* **INPUT DATA**
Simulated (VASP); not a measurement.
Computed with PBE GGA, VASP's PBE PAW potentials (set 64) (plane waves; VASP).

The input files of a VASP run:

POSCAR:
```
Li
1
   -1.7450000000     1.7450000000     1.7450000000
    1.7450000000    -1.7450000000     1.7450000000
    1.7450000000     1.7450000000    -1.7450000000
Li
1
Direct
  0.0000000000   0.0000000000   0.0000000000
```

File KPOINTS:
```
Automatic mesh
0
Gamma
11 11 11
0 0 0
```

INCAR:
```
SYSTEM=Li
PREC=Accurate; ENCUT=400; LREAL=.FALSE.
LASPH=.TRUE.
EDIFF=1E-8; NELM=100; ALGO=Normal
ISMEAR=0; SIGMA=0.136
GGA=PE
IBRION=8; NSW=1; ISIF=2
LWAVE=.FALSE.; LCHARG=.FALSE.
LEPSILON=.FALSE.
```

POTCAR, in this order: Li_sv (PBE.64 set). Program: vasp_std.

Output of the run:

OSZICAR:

* **BRIEF**
Which lines run from the first of the listing to the line containing "Output of the"? Reproduce those exactly, both ends included.

* **RESULT**
Simulated (VASP); not a measurement.
Computed with PBE GGA, VASP's PBE PAW potentials (set 64) (plane waves; VASP).

The input files of a VASP run:

POSCAR:
```
Li
1
   -1.7450000000     1.7450000000     1.7450000000
    1.7450000000    -1.7450000000     1.7450000000
    1.7450000000     1.7450000000    -1.7450000000
Li
1
Direct
  0.0000000000   0.0000000000   0.0000000000
```

File KPOINTS:
```
Automatic mesh
0
Gamma
11 11 11
0 0 0
```

INCAR:
```
SYSTEM=Li
PREC=Accurate; ENCUT=400; LREAL=.FALSE.
LASPH=.TRUE.
EDIFF=1E-8; NELM=100; ALGO=Normal
ISMEAR=0; SIGMA=0.136
GGA=PE
IBRION=8; NSW=1; ISIF=2
LWAVE=.FALSE.; LCHARG=.FALSE.
LEPSILON=.FALSE.
```

POTCAR, in this order: Li_sv (PBE.64 set). Program: vasp_std.

Output of the run:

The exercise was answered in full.